- Provided material -
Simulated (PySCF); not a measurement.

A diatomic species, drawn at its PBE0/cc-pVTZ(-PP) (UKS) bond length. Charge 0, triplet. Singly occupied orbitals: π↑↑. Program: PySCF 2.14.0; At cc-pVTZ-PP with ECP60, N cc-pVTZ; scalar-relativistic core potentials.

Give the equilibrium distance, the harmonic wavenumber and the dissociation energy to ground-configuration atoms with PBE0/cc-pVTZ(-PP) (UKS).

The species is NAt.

- Work task -
All of the material above must be transcribed exactly, with no line dropped.

- Task result -
Simulated (PySCF); not a measurement.

A diatomic species, drawn at its PBE0/cc-pVTZ(-PP) (UKS) bond length. Charge 0, triplet. Singly occupied orbitals: π↑↑. Program: PySCF 2.14.0; At cc-pVTZ-PP with ECP60, N cc-pVTZ; scalar-relativistic core potentials.

Give the equilibrium distance, the harmonic wavenumber and the dissociation energy to ground-configuration atoms with PBE0/cc-pVTZ(-PP) (UKS).

The species is NAt.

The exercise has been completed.